- **Work request**: In the listing below, write out exactly each line from the first through the one containing "Gas phase, doublet".

════════════════════

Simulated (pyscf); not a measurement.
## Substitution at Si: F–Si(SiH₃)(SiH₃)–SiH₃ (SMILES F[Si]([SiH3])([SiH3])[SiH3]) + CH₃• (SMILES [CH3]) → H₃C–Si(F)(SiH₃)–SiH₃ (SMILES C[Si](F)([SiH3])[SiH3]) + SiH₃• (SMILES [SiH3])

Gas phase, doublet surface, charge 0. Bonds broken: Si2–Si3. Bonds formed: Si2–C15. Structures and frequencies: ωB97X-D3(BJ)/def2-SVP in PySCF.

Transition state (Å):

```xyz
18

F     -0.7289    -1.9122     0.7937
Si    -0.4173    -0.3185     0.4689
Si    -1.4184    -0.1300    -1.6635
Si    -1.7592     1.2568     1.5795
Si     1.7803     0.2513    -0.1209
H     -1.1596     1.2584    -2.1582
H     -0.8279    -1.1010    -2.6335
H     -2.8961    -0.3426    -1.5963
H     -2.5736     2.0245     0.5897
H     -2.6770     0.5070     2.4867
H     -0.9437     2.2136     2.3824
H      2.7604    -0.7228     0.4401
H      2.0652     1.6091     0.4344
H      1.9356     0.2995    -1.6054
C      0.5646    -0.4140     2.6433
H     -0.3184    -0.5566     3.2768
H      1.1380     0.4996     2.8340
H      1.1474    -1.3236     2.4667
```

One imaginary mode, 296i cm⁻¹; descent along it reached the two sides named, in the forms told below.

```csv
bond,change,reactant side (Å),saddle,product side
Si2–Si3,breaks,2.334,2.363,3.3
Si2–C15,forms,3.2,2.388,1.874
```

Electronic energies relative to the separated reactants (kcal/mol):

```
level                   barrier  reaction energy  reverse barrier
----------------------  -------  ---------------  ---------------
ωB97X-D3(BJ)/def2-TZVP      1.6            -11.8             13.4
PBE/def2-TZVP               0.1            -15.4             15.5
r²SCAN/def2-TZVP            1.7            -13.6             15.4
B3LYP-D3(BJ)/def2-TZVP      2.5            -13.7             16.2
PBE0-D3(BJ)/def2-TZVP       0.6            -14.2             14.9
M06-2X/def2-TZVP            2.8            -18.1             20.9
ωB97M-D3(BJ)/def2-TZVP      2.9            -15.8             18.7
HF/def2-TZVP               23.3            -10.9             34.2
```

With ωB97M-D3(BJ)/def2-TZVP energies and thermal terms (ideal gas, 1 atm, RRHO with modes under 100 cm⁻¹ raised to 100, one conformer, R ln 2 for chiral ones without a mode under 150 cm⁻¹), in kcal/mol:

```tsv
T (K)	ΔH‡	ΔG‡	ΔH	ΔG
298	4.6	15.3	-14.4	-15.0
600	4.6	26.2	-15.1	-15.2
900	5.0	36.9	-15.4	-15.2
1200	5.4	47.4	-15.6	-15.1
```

════════════════════

- **Solution**:
Simulated (pyscf); not a measurement.
## Substitution at Si: F–Si(SiH₃)(SiH₃)–SiH₃ (SMILES F[Si]([SiH3])([SiH3])[SiH3]) + CH₃• (SMILES [CH3]) → H₃C–Si(F)(SiH₃)–SiH₃ (SMILES C[Si](F)([SiH3])[SiH3]) + SiH₃• (SMILES [SiH3])

Gas phase, doublet surface, charge 0. Bonds broken: Si2–Si3. Bonds formed: Si2–C15. Structures and frequencies: ωB97X-D3(BJ)/def2-SVP in PySCF.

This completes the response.